### Dataset extract
----------
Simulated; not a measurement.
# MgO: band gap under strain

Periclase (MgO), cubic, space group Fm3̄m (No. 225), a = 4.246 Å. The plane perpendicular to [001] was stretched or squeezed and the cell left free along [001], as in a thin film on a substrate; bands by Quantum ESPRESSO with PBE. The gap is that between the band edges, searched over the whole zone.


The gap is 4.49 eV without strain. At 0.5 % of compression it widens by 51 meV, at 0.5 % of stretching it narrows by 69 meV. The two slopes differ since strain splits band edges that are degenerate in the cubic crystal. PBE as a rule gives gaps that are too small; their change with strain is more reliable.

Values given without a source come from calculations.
----------

### Required action
Every entry above should be transcribed exactly and in full.

### Task solution
Simulated; not a measurement.
# MgO: band gap under strain

Periclase (MgO), cubic, space group Fm3̄m (No. 225), a = 4.246 Å. The plane perpendicular to [001] was stretched or squeezed and the cell left free along [001], as in a thin film on a substrate; bands by Quantum ESPRESSO with PBE. The gap is that between the band edges, searched over the whole zone.


The gap is 4.49 eV without strain. At 0.5 % of compression it widens by 51 meV, at 0.5 % of stretching it narrows by 69 meV. The two slopes differ since strain splits band edges that are degenerate in the cubic crystal. PBE as a rule gives gaps that are too small; their change with strain is more reliable.

Values given without a source come from calculations.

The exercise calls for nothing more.